============================================================

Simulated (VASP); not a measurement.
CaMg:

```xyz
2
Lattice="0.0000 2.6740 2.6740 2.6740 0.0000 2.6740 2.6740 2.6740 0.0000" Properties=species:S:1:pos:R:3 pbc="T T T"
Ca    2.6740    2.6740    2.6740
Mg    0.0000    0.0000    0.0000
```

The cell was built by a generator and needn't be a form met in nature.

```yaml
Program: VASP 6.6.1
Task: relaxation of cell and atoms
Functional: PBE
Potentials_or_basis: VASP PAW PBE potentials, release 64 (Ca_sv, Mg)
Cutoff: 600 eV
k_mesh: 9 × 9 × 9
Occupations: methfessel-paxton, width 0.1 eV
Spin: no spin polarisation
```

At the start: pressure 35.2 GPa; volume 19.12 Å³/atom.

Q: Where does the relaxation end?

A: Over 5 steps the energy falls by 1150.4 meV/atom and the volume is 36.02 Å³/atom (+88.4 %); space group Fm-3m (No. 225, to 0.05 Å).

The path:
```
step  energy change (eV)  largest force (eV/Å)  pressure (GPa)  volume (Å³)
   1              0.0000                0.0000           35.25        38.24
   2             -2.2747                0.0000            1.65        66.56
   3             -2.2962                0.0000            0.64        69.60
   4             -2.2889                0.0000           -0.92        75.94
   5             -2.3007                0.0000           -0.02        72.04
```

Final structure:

============================================================

Assigned task: All records should be written out again exactly as given.

Task result:
Simulated (VASP); not a measurement.
CaMg:

```xyz
2
Lattice="0.0000 2.6740 2.6740 2.6740 0.0000 2.6740 2.6740 2.6740 0.0000" Properties=species:S:1:pos:R:3 pbc="T T T"
Ca    2.6740    2.6740    2.6740
Mg    0.0000    0.0000    0.0000
```

The cell was built by a generator and needn't be a form met in nature.

```yaml
Program: VASP 6.6.1
Task: relaxation of cell and atoms
Functional: PBE
Potentials_or_basis: VASP PAW PBE potentials, release 64 (Ca_sv, Mg)
Cutoff: 600 eV
k_mesh: 9 × 9 × 9
Occupations: methfessel-paxton, width 0.1 eV
Spin: no spin polarisation
```

At the start: pressure 35.2 GPa; volume 19.12 Å³/atom.

Q: Where does the relaxation end?

A: Over 5 steps the energy falls by 1150.4 meV/atom and the volume is 36.02 Å³/atom (+88.4 %); space group Fm-3m (No. 225, to 0.05 Å).

The path:
```
step  energy change (eV)  largest force (eV/Å)  pressure (GPa)  volume (Å³)
   1              0.0000                0.0000           35.25        38.24
   2             -2.2747                0.0000            1.65        66.56
   3             -2.2962                0.0000            0.64        69.60
   4             -2.2889                0.0000           -0.92        75.94
   5             -2.3007                0.0000           -0.02        72.04
```

Final structure:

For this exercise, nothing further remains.